[Data listing]
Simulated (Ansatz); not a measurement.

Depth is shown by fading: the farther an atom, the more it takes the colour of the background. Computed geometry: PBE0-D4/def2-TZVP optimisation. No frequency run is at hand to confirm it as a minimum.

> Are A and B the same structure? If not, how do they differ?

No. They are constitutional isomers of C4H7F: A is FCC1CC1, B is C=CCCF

[Work task]
Copy out each line of the data exactly.

[Task solution]
Simulated (Ansatz); not a measurement.

Depth is shown by fading: the farther an atom, the more it takes the colour of the background. Computed geometry: PBE0-D4/def2-TZVP optimisation. No frequency run is at hand to confirm it as a minimum.

> Are A and B the same structure? If not, how do they differ?

No. They are constitutional isomers of C4H7F: A is FCC1CC1, B is C=CCCF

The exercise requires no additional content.